_ _ _ _ _ _ _

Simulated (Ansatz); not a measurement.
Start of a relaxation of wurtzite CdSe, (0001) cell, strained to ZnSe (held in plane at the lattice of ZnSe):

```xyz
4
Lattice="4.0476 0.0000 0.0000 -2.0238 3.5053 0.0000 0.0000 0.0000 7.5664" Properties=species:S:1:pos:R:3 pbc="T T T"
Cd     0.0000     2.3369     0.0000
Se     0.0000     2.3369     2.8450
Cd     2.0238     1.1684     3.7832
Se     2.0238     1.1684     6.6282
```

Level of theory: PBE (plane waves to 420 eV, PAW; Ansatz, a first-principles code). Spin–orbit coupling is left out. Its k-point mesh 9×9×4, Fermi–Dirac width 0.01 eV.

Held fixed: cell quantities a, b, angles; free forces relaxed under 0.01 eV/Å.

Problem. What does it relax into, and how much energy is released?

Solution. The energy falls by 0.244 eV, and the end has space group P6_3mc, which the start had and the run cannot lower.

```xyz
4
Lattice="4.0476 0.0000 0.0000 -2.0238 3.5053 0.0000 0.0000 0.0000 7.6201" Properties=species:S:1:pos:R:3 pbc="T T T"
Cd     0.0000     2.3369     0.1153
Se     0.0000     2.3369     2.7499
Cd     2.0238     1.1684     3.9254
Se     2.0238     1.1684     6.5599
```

_ _ _ _ _ _ _

> Assigned task
Return every record above. Copy each one exactly.

> Exercise response
Simulated (Ansatz); not a measurement.
Start of a relaxation of wurtzite CdSe, (0001) cell, strained to ZnSe (held in plane at the lattice of ZnSe):

```xyz
4
Lattice="4.0476 0.0000 0.0000 -2.0238 3.5053 0.0000 0.0000 0.0000 7.5664" Properties=species:S:1:pos:R:3 pbc="T T T"
Cd     0.0000     2.3369     0.0000
Se     0.0000     2.3369     2.8450
Cd     2.0238     1.1684     3.7832
Se     2.0238     1.1684     6.6282
```

Level of theory: PBE (plane waves to 420 eV, PAW; Ansatz, a first-principles code). Spin–orbit coupling is left out. Its k-point mesh 9×9×4, Fermi–Dirac width 0.01 eV.

Held fixed: cell quantities a, b, angles; free forces relaxed under 0.01 eV/Å.

Problem. What does it relax into, and how much energy is released?

Solution. The energy falls by 0.244 eV, and the end has space group P6_3mc, which the start had and the run cannot lower.

```xyz
4
Lattice="4.0476 0.0000 0.0000 -2.0238 3.5053 0.0000 0.0000 0.0000 7.6201" Properties=species:S:1:pos:R:3 pbc="T T T"
Cd     0.0000     2.3369     0.1153
Se     0.0000     2.3369     2.7499
Cd     2.0238     1.1684     3.9254
Se     2.0238     1.1684     6.5599
```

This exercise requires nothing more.